Repeat, exactly as written, the lines of the records below from the first through the line with "All values below", but none past it.

***

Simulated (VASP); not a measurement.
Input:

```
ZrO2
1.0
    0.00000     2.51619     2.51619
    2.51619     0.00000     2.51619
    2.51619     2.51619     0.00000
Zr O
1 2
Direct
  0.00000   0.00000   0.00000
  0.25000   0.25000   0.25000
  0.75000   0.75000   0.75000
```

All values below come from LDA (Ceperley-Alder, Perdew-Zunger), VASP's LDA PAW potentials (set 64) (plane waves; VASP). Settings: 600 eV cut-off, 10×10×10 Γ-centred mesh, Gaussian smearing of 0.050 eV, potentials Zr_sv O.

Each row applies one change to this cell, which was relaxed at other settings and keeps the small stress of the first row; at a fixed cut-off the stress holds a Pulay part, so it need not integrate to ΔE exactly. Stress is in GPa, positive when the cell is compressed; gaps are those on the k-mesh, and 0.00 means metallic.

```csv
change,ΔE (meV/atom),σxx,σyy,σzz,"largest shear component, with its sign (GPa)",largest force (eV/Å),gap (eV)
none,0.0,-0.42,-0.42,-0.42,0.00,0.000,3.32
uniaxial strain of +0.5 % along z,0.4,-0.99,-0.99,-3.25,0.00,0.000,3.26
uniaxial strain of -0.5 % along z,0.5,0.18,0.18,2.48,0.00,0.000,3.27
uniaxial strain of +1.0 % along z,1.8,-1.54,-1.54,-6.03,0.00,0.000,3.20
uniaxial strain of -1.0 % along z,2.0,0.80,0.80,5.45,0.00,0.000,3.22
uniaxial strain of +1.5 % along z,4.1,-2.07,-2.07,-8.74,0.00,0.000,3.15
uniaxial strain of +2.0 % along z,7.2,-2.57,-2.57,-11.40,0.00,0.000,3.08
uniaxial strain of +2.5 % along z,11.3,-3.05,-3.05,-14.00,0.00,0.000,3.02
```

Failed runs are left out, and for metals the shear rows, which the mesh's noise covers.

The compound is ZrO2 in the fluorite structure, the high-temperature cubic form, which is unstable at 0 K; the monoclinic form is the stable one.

***

**EXERCISE OUTPUT:**
Simulated (VASP); not a measurement.
Input:

```
ZrO2
1.0
    0.00000     2.51619     2.51619
    2.51619     0.00000     2.51619
    2.51619     2.51619     0.00000
Zr O
1 2
Direct
  0.00000   0.00000   0.00000
  0.25000   0.25000   0.25000
  0.75000   0.75000   0.75000
```

All values below come from LDA (Ceperley-Alder, Perdew-Zunger), VASP's LDA PAW potentials (set 64) (plane waves; VASP). Settings: 600 eV cut-off, 10×10×10 Γ-centred mesh, Gaussian smearing of 0.050 eV, potentials Zr_sv O.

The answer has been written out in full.